Record extracts:

◆ ◆ ◆ ◆

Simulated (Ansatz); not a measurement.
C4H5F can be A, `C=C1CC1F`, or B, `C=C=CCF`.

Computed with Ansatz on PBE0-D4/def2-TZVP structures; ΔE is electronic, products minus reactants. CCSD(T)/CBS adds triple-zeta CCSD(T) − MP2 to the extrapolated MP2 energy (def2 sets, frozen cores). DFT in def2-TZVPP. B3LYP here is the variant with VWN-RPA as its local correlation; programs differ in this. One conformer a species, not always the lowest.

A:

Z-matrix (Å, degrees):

◆ ◆ ◆ ◆

Activity:
From top to bottom, please output the material exactly.

Answer box:
Simulated (Ansatz); not a measurement.
C4H5F can be A, `C=C1CC1F`, or B, `C=C=CCF`.

Computed with Ansatz on PBE0-D4/def2-TZVP structures; ΔE is electronic, products minus reactants. CCSD(T)/CBS adds triple-zeta CCSD(T) − MP2 to the extrapolated MP2 energy (def2 sets, frozen cores). DFT in def2-TZVPP. B3LYP here is the variant with VWN-RPA as its local correlation; programs differ in this. One conformer a species, not always the lowest.

A:

Z-matrix (Å, degrees):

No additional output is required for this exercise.